» **Brief**
Beginning with the very first line, please reproduce the entries exactly through the line containing "- B: S1 at 6.09".

» **Dataset entries**
§ §
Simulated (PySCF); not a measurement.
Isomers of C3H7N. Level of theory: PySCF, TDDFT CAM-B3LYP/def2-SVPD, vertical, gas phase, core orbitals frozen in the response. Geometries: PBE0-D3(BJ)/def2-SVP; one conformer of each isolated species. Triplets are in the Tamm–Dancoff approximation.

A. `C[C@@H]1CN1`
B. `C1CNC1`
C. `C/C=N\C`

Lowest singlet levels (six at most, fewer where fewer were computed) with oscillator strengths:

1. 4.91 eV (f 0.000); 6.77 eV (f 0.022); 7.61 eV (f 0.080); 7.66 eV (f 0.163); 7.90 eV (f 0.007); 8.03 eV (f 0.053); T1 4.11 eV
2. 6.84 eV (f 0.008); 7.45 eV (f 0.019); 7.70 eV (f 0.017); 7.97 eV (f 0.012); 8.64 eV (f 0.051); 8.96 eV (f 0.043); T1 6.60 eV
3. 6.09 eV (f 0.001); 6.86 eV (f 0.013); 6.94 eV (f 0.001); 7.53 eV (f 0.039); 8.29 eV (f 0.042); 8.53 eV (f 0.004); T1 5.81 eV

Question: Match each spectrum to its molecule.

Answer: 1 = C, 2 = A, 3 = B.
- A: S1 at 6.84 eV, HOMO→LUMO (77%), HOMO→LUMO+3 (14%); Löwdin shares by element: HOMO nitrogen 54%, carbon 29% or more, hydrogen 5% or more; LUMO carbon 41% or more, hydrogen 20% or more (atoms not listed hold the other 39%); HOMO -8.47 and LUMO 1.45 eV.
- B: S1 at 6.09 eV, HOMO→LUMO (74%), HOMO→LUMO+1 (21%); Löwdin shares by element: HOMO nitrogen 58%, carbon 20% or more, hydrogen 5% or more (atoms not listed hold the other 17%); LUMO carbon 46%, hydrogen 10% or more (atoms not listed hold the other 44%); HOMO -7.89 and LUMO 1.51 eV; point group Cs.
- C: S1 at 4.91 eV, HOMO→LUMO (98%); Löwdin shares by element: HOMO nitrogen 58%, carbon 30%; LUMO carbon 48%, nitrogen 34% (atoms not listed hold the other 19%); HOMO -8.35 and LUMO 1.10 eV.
§ §

» **Problem solution**
Simulated (PySCF); not a measurement.
Isomers of C3H7N. Level of theory: PySCF, TDDFT CAM-B3LYP/def2-SVPD, vertical, gas phase, core orbitals frozen in the response. Geometries: PBE0-D3(BJ)/def2-SVP; one conformer of each isolated species. Triplets are in the Tamm–Dancoff approximation.

A. `C[C@@H]1CN1`
B. `C1CNC1`
C. `C/C=N\C`

Lowest singlet levels (six at most, fewer where fewer were computed) with oscillator strengths:

1. 4.91 eV (f 0.000); 6.77 eV (f 0.022); 7.61 eV (f 0.080); 7.66 eV (f 0.163); 7.90 eV (f 0.007); 8.03 eV (f 0.053); T1 4.11 eV
2. 6.84 eV (f 0.008); 7.45 eV (f 0.019); 7.70 eV (f 0.017); 7.97 eV (f 0.012); 8.64 eV (f 0.051); 8.96 eV (f 0.043); T1 6.60 eV
3. 6.09 eV (f 0.001); 6.86 eV (f 0.013); 6.94 eV (f 0.001); 7.53 eV (f 0.039); 8.29 eV (f 0.042); 8.53 eV (f 0.004); T1 5.81 eV

Question: Match each spectrum to its molecule.

Answer: 1 = C, 2 = A, 3 = B.
- A: S1 at 6.84 eV, HOMO→LUMO (77%), HOMO→LUMO+3 (14%); Löwdin shares by element: HOMO nitrogen 54%, carbon 29% or more, hydrogen 5% or more; LUMO carbon 41% or more, hydrogen 20% or more (atoms not listed hold the other 39%); HOMO -8.47 and LUMO 1.45 eV.
- B: S1 at 6.09 eV, HOMO→LUMO (74%), HOMO→LUMO+1 (21%); Löwdin shares by element: HOMO nitrogen 58%, carbon 20% or more, hydrogen 5% or more (atoms not listed hold the other 17%); LUMO carbon 46%, hydrogen 10% or more (atoms not listed hold the other 44%); HOMO -7.89 and LUMO 1.51 eV; point group Cs.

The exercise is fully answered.